MATERIAL SUPPLIED:
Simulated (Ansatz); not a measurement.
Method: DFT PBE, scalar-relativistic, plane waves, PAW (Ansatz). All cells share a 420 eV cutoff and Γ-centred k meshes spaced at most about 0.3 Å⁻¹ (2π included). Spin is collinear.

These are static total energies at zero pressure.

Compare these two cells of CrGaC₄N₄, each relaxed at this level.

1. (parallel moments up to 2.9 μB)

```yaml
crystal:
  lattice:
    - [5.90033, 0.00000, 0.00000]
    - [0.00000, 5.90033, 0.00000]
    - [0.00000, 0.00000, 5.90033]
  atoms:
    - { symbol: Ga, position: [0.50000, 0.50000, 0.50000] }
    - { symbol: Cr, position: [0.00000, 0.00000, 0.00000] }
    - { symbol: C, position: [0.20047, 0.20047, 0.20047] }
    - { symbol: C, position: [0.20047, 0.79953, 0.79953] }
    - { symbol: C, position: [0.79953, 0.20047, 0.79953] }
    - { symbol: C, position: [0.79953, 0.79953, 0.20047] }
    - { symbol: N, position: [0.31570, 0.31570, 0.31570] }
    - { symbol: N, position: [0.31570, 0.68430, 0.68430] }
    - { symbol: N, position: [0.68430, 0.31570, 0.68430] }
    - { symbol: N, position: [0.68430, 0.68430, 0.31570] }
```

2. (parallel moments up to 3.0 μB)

REQUIREMENT: Repeat the material in full, exactly as it stands.

YOUR SOLUTION:
Simulated (Ansatz); not a measurement.
Method: DFT PBE, scalar-relativistic, plane waves, PAW (Ansatz). All cells share a 420 eV cutoff and Γ-centred k meshes spaced at most about 0.3 Å⁻¹ (2π included). Spin is collinear.

These are static total energies at zero pressure.

Compare these two cells of CrGaC₄N₄, each relaxed at this level.

1. (parallel moments up to 2.9 μB)

```yaml
crystal:
  lattice:
    - [5.90033, 0.00000, 0.00000]
    - [0.00000, 5.90033, 0.00000]
    - [0.00000, 0.00000, 5.90033]
  atoms:
    - { symbol: Ga, position: [0.50000, 0.50000, 0.50000] }
    - { symbol: Cr, position: [0.00000, 0.00000, 0.00000] }
    - { symbol: C, position: [0.20047, 0.20047, 0.20047] }
    - { symbol: C, position: [0.20047, 0.79953, 0.79953] }
    - { symbol: C, position: [0.79953, 0.20047, 0.79953] }
    - { symbol: C, position: [0.79953, 0.79953, 0.20047] }
    - { symbol: N, position: [0.31570, 0.31570, 0.31570] }
    - { symbol: N, position: [0.31570, 0.68430, 0.68430] }
    - { symbol: N, position: [0.68430, 0.31570, 0.68430] }
    - { symbol: N, position: [0.68430, 0.68430, 0.31570] }
```

2. (parallel moments up to 3.0 μB)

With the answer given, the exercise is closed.